### WORK INSTRUCTION
Only one stretch of the data below is wanted: the lines from the one with "Style: ball-and-stick. Shown" through the one with "### Describe the change and its energy.", repeated exactly.

<<<<

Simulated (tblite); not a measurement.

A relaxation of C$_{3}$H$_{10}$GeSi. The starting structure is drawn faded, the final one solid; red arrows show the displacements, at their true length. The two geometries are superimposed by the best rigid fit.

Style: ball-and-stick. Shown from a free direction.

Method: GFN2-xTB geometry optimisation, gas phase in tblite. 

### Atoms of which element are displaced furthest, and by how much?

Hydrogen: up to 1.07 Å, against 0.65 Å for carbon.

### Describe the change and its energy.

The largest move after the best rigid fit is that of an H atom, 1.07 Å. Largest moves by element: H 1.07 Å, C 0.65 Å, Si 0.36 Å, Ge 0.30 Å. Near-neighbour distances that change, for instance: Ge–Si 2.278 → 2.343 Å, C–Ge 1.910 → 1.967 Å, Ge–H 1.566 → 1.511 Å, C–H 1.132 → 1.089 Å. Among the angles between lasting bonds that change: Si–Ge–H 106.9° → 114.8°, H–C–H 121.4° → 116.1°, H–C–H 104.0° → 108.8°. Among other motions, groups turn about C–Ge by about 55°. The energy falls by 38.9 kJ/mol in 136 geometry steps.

>>>>

### TASK OUTPUT
Style: ball-and-stick. Shown from a free direction.

Method: GFN2-xTB geometry optimisation, gas phase in tblite. 

### Atoms of which element are displaced furthest, and by how much?

Hydrogen: up to 1.07 Å, against 0.65 Å for carbon.

### Describe the change and its energy.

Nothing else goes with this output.